Records shown:
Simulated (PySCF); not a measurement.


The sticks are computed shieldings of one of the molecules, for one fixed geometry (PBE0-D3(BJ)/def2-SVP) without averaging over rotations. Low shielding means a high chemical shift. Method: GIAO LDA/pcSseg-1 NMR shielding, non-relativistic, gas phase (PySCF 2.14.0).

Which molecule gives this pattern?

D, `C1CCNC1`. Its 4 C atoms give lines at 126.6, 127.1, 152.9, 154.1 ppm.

Activity: Copy the records above. Leave out nothing.

Your response:
Simulated (PySCF); not a measurement.


The sticks are computed shieldings of one of the molecules, for one fixed geometry (PBE0-D3(BJ)/def2-SVP) without averaging over rotations. Low shielding means a high chemical shift. Method: GIAO LDA/pcSseg-1 NMR shielding, non-relativistic, gas phase (PySCF 2.14.0).

Which molecule gives this pattern?

D, `C1CCNC1`. Its 4 C atoms give lines at 126.6, 127.1, 152.9, 154.1 ppm.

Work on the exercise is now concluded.